[Entries shown]
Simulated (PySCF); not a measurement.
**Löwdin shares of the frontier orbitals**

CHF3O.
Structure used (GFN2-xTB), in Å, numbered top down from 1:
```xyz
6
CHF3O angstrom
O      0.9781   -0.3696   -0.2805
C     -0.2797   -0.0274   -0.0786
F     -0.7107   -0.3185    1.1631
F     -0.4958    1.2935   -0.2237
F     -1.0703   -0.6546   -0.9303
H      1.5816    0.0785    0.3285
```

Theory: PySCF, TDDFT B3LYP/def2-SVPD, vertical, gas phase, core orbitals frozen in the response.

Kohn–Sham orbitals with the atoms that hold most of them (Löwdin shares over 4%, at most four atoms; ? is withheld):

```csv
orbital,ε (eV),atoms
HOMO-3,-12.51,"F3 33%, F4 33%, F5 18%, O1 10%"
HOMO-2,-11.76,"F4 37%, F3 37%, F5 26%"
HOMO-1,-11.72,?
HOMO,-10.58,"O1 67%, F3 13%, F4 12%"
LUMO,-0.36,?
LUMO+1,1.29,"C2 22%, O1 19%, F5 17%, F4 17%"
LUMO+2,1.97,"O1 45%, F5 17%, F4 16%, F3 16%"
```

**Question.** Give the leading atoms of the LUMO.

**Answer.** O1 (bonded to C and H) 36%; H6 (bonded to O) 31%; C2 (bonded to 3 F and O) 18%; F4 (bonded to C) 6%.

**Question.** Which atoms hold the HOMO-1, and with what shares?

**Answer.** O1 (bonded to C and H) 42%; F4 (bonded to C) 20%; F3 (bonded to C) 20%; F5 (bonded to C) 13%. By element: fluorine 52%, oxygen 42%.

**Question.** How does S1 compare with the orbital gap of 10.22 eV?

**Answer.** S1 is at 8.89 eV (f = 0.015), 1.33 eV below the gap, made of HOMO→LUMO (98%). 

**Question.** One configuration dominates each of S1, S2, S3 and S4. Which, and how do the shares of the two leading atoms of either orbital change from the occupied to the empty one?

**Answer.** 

[Activity] Your answer should be the lines above, from the line containing "of the LUMO." up to and including the line containing "of 10.22 eV?", reproduced exactly and with nothing else.

[Written answer]
**Question.** Give the leading atoms of the LUMO.

**Answer.** O1 (bonded to C and H) 36%; H6 (bonded to O) 31%; C2 (bonded to 3 F and O) 18%; F4 (bonded to C) 6%.

**Question.** Which atoms hold the HOMO-1, and with what shares?

**Answer.** O1 (bonded to C and H) 42%; F4 (bonded to C) 20%; F3 (bonded to C) 20%; F5 (bonded to C) 13%. By element: fluorine 52%, oxygen 42%.

**Question.** How does S1 compare with the orbital gap of 10.22 eV?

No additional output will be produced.